▶ BRIEF:
Up to and including the line with "Electron mobility of", output the records exactly as they appear.

▶ INPUT DATA:
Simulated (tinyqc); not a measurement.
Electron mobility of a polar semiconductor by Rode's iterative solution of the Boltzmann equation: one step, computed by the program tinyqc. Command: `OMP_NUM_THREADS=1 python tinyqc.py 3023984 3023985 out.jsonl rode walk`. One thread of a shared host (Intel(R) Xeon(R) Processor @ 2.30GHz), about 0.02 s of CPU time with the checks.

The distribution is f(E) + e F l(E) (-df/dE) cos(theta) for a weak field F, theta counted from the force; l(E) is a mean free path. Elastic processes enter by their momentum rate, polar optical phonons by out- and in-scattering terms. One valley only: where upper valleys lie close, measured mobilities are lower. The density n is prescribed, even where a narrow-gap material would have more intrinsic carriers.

▶ PROBLEM SOLUTION:
Simulated (tinyqc); not a measurement.
Electron mobility of a polar semiconductor by Rode's iterative solution of the Boltzmann equation: one step, computed by the program tinyqc. Command: `OMP_NUM_THREADS=1 python tinyqc.py 3023984 3023985 out.jsonl rode walk`. One thread of a shared host (Intel(R) Xeon(R) Processor @ 2.30GHz), about 0.02 s of CPU time with the checks.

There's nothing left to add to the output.